* [Exercise]: Please print every line of the listing, unchanged.

* [Provided data]:
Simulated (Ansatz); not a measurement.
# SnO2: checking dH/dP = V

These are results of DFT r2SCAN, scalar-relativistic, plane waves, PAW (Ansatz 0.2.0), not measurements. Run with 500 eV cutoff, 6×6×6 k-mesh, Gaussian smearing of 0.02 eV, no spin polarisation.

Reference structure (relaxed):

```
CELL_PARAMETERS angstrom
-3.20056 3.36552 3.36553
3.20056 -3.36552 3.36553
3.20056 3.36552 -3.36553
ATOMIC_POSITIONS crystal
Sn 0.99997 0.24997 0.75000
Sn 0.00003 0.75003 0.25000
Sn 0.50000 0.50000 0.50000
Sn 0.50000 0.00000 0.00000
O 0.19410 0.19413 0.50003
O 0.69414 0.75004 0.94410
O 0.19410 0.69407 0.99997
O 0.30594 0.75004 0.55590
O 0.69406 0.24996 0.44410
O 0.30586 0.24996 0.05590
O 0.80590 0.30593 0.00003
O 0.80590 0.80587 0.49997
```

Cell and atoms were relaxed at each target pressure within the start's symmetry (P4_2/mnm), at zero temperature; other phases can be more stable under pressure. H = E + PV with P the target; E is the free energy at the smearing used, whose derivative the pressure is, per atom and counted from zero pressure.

* [Written solution]:
Simulated (Ansatz); not a measurement.
# SnO2: checking dH/dP = V

These are results of DFT r2SCAN, scalar-relativistic, plane waves, PAW (Ansatz 0.2.0), not measurements. Run with 500 eV cutoff, 6×6×6 k-mesh, Gaussian smearing of 0.02 eV, no spin polarisation.

Reference structure (relaxed):

```
CELL_PARAMETERS angstrom
-3.20056 3.36552 3.36553
3.20056 -3.36552 3.36553
3.20056 3.36552 -3.36553
ATOMIC_POSITIONS crystal
Sn 0.99997 0.24997 0.75000
Sn 0.00003 0.75003 0.25000
Sn 0.50000 0.50000 0.50000
Sn 0.50000 0.00000 0.00000
O 0.19410 0.19413 0.50003
O 0.69414 0.75004 0.94410
O 0.19410 0.69407 0.99997
O 0.30594 0.75004 0.55590
O 0.69406 0.24996 0.44410
O 0.30586 0.24996 0.05590
O 0.80590 0.30593 0.00003
O 0.80590 0.80587 0.49997
```

Cell and atoms were relaxed at each target pressure within the start's symmetry (P4_2/mnm), at zero temperature; other phases can be more stable under pressure. H = E + PV with P the target; E is the free energy at the smearing used, whose derivative the pressure is, per atom and counted from zero pressure.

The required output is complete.